============

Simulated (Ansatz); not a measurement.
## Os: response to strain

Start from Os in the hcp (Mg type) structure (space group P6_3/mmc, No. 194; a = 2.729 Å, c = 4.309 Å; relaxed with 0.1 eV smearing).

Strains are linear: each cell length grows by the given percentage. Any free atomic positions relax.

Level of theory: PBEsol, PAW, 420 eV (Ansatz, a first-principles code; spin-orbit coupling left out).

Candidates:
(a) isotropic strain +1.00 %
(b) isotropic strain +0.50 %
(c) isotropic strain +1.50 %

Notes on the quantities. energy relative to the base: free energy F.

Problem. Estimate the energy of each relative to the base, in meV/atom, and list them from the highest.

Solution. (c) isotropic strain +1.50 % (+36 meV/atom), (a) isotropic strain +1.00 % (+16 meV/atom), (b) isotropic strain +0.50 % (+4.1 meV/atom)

============

Assignment: Copy down the material exactly as written.

Answer space:
Simulated (Ansatz); not a measurement.
## Os: response to strain

Start from Os in the hcp (Mg type) structure (space group P6_3/mmc, No. 194; a = 2.729 Å, c = 4.309 Å; relaxed with 0.1 eV smearing).

Strains are linear: each cell length grows by the given percentage. Any free atomic positions relax.

Level of theory: PBEsol, PAW, 420 eV (Ansatz, a first-principles code; spin-orbit coupling left out).

Candidates:
(a) isotropic strain +1.00 %
(b) isotropic strain +0.50 %
(c) isotropic strain +1.50 %

Notes on the quantities. energy relative to the base: free energy F.

Problem. Estimate the energy of each relative to the base, in meV/atom, and list them from the highest.

Solution. (c) isotropic strain +1.50 % (+36 meV/atom), (a) isotropic strain +1.00 % (+16 meV/atom), (b) isotropic strain +0.50 % (+4.1 meV/atom)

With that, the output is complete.